- REQUIREMENT
Each record must be repeated exactly as it stands.

- PROVIDED INFORMATION
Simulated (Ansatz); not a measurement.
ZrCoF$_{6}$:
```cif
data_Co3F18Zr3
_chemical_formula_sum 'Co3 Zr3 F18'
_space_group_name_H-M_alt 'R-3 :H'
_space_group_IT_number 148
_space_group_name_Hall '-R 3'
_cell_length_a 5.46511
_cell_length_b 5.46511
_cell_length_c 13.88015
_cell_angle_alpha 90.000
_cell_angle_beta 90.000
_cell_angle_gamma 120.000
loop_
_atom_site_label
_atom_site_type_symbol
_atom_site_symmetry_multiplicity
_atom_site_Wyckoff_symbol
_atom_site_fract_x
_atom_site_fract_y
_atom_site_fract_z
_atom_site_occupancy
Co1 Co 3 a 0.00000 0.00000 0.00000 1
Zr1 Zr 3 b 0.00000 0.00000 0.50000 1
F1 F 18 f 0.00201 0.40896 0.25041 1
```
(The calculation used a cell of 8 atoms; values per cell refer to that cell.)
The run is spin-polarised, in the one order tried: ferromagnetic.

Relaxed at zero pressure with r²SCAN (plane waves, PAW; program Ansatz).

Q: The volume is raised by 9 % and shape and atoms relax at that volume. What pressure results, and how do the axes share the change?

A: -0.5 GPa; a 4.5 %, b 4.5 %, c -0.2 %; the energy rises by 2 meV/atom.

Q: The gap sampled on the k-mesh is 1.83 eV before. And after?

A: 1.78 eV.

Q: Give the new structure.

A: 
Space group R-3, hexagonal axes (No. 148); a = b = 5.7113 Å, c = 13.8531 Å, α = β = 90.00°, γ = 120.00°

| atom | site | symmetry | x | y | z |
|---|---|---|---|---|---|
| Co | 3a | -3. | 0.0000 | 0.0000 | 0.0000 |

- RESPONSE BOX
Simulated (Ansatz); not a measurement.
ZrCoF$_{6}$:
```cif
data_Co3F18Zr3
_chemical_formula_sum 'Co3 Zr3 F18'
_space_group_name_H-M_alt 'R-3 :H'
_space_group_IT_number 148
_space_group_name_Hall '-R 3'
_cell_length_a 5.46511
_cell_length_b 5.46511
_cell_length_c 13.88015
_cell_angle_alpha 90.000
_cell_angle_beta 90.000
_cell_angle_gamma 120.000
loop_
_atom_site_label
_atom_site_type_symbol
_atom_site_symmetry_multiplicity
_atom_site_Wyckoff_symbol
_atom_site_fract_x
_atom_site_fract_y
_atom_site_fract_z
_atom_site_occupancy
Co1 Co 3 a 0.00000 0.00000 0.00000 1
Zr1 Zr 3 b 0.00000 0.00000 0.50000 1
F1 F 18 f 0.00201 0.40896 0.25041 1
```
(The calculation used a cell of 8 atoms; values per cell refer to that cell.)
The run is spin-polarised, in the one order tried: ferromagnetic.

Relaxed at zero pressure with r²SCAN (plane waves, PAW; program Ansatz).

Q: The volume is raised by 9 % and shape and atoms relax at that volume. What pressure results, and how do the axes share the change?

A: -0.5 GPa; a 4.5 %, b 4.5 %, c -0.2 %; the energy rises by 2 meV/atom.

Q: The gap sampled on the k-mesh is 1.83 eV before. And after?

A: 1.78 eV.

Q: Give the new structure.

A: 
Space group R-3, hexagonal axes (No. 148); a = b = 5.7113 Å, c = 13.8531 Å, α = β = 90.00°, γ = 120.00°

| atom | site | symmetry | x | y | z |
|---|---|---|---|---|---|
| Co | 3a | -3. | 0.0000 | 0.0000 | 0.0000 |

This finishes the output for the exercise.